▶ Work request
If a line comes after the one containing "30 | (131) |", leave it out; copy every line before it, and that line too, exactly as written, starting from the first line of the entries.

▶ Material supplied
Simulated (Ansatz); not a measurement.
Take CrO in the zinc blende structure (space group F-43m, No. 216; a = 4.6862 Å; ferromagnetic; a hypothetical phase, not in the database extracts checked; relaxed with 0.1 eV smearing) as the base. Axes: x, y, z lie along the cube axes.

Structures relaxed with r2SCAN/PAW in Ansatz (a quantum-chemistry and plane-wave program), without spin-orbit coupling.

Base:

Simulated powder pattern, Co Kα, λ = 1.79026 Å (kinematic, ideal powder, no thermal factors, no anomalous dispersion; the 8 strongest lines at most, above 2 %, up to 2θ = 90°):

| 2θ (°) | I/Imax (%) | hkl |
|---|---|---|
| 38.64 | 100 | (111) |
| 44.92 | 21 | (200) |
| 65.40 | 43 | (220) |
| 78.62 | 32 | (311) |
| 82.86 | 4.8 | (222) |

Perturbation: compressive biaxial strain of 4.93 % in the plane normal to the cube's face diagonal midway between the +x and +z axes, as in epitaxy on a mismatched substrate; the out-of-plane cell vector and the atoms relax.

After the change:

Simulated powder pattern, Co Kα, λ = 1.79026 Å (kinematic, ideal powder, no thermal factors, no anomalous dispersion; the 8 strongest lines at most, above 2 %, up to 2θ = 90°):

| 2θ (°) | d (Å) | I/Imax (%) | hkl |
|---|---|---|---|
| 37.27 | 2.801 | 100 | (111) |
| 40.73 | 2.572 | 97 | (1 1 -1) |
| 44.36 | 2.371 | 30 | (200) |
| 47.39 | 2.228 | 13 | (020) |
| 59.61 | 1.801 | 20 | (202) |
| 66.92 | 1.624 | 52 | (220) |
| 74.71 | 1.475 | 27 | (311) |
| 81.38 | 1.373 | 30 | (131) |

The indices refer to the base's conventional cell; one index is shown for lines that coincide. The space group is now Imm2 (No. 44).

▶ Your response
Simulated (Ansatz); not a measurement.
Take CrO in the zinc blende structure (space group F-43m, No. 216; a = 4.6862 Å; ferromagnetic; a hypothetical phase, not in the database extracts checked; relaxed with 0.1 eV smearing) as the base. Axes: x, y, z lie along the cube axes.

Structures relaxed with r2SCAN/PAW in Ansatz (a quantum-chemistry and plane-wave program), without spin-orbit coupling.

Base:

Simulated powder pattern, Co Kα, λ = 1.79026 Å (kinematic, ideal powder, no thermal factors, no anomalous dispersion; the 8 strongest lines at most, above 2 %, up to 2θ = 90°):

| 2θ (°) | I/Imax (%) | hkl |
|---|---|---|
| 38.64 | 100 | (111) |
| 44.92 | 21 | (200) |
| 65.40 | 43 | (220) |
| 78.62 | 32 | (311) |
| 82.86 | 4.8 | (222) |

Perturbation: compressive biaxial strain of 4.93 % in the plane normal to the cube's face diagonal midway between the +x and +z axes, as in epitaxy on a mismatched substrate; the out-of-plane cell vector and the atoms relax.

After the change:

Simulated powder pattern, Co Kα, λ = 1.79026 Å (kinematic, ideal powder, no thermal factors, no anomalous dispersion; the 8 strongest lines at most, above 2 %, up to 2θ = 90°):

| 2θ (°) | d (Å) | I/Imax (%) | hkl |
|---|---|---|---|
| 37.27 | 2.801 | 100 | (111) |
| 40.73 | 2.572 | 97 | (1 1 -1) |
| 44.36 | 2.371 | 30 | (200) |
| 47.39 | 2.228 | 13 | (020) |
| 59.61 | 1.801 | 20 | (202) |
| 66.92 | 1.624 | 52 | (220) |
| 74.71 | 1.475 | 27 | (311) |
| 81.38 | 1.373 | 30 | (131) |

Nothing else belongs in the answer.